Recorded data:
= = = = =

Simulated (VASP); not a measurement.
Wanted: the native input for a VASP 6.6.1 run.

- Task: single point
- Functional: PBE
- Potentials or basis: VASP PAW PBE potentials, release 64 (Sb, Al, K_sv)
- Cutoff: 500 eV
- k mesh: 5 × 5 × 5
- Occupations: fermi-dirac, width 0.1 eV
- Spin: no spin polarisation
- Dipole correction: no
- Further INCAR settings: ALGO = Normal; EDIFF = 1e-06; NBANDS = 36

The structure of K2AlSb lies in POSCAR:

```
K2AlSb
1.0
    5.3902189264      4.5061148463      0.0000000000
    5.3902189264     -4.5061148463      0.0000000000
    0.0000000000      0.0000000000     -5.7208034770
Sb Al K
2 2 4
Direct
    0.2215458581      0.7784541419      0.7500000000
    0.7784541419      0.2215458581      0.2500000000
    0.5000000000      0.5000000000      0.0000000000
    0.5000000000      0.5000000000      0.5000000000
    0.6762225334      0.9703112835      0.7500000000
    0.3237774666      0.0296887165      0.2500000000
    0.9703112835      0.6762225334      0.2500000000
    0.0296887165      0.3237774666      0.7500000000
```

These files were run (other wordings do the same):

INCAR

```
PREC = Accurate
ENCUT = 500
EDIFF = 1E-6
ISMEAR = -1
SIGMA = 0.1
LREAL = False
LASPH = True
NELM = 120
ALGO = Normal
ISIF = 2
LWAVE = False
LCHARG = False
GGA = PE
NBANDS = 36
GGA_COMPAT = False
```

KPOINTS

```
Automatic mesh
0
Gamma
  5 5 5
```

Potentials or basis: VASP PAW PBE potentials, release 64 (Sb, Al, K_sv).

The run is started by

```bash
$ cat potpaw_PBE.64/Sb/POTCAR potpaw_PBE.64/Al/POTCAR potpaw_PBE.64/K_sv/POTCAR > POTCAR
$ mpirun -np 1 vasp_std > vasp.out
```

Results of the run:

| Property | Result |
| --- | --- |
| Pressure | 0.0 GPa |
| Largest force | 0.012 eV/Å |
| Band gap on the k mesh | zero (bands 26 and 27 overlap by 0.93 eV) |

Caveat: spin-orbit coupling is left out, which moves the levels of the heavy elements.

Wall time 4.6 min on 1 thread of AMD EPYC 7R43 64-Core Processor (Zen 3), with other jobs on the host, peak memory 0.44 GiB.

= = = = =

Required action:
The records above should be printed exactly, please, from the first line through the line containing "- k mesh: 5 × 5 × 5", with both ends kept and nothing past it.

Problem solution:
Simulated (VASP); not a measurement.
Wanted: the native input for a VASP 6.6.1 run.

- Task: single point
- Functional: PBE
- Potentials or basis: VASP PAW PBE potentials, release 64 (Sb, Al, K_sv)
- Cutoff: 500 eV
- k mesh: 5 × 5 × 5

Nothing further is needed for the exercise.